(Information shown begins)

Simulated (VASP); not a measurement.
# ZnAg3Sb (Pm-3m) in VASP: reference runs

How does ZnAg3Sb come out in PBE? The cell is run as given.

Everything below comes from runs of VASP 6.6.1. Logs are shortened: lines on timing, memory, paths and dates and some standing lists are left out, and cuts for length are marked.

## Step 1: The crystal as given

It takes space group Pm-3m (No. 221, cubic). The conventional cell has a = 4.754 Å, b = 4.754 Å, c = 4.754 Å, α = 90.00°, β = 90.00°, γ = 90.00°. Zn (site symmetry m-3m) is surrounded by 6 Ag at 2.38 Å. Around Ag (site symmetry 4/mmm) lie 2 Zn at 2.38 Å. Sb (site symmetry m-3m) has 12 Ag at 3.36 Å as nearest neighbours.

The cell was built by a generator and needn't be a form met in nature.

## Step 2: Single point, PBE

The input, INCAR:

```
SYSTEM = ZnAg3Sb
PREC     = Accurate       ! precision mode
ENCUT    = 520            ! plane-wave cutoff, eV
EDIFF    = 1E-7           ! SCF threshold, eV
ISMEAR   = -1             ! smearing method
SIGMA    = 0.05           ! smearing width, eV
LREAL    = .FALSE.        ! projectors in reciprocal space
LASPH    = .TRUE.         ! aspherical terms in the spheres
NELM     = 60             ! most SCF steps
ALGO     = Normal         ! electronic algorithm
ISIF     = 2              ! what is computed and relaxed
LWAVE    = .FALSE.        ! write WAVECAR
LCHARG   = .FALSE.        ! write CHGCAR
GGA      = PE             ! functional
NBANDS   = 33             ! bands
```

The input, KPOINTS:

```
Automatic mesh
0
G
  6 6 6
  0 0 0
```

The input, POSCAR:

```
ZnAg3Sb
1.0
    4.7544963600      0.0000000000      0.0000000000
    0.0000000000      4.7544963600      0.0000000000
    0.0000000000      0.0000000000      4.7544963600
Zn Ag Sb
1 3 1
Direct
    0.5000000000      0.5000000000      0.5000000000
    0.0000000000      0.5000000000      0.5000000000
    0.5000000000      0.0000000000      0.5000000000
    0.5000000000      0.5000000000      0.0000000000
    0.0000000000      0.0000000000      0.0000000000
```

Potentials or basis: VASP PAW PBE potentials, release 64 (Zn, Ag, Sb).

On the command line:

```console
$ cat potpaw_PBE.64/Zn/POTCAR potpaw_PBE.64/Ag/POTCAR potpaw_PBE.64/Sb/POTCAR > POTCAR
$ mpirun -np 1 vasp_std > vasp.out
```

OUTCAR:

(Information shown ends)

Without changing anything, quote the lines from the top of the data to the line that contains "## Step 1: The crystal as given", including that line.

Simulated (VASP); not a measurement.
# ZnAg3Sb (Pm-3m) in VASP: reference runs

How does ZnAg3Sb come out in PBE? The cell is run as given.

Everything below comes from runs of VASP 6.6.1. Logs are shortened: lines on timing, memory, paths and dates and some standing lists are left out, and cuts for length are marked.

## Step 1: The crystal as given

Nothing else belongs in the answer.